◆ ASSIGNMENT: Each line of the material below needs to be returned exactly as written.

============================================================
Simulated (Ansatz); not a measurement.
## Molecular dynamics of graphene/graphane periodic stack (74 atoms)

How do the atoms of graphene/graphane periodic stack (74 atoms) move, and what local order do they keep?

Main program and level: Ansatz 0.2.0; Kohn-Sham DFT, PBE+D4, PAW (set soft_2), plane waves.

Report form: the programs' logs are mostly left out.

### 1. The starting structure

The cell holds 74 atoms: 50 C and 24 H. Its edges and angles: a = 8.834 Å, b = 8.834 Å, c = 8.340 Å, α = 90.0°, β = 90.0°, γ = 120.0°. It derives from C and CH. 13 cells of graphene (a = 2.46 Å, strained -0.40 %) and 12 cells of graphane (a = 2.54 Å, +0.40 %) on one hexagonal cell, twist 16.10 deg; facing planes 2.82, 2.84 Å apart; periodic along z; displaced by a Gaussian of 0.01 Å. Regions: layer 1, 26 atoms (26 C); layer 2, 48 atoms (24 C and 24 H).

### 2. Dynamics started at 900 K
============================================================

◆ EXERCISE ANSWER:
Simulated (Ansatz); not a measurement.
## Molecular dynamics of graphene/graphane periodic stack (74 atoms)

How do the atoms of graphene/graphane periodic stack (74 atoms) move, and what local order do they keep?

Main program and level: Ansatz 0.2.0; Kohn-Sham DFT, PBE+D4, PAW (set soft_2), plane waves.

Report form: the programs' logs are mostly left out.

### 1. The starting structure

The cell holds 74 atoms: 50 C and 24 H. Its edges and angles: a = 8.834 Å, b = 8.834 Å, c = 8.340 Å, α = 90.0°, β = 90.0°, γ = 120.0°. It derives from C and CH. 13 cells of graphene (a = 2.46 Å, strained -0.40 %) and 12 cells of graphane (a = 2.54 Å, +0.40 %) on one hexagonal cell, twist 16.10 deg; facing planes 2.82, 2.84 Å apart; periodic along z; displaced by a Gaussian of 0.01 Å. Regions: layer 1, 26 atoms (26 C); layer 2, 48 atoms (24 C and 24 H).

### 2. Dynamics started at 900 K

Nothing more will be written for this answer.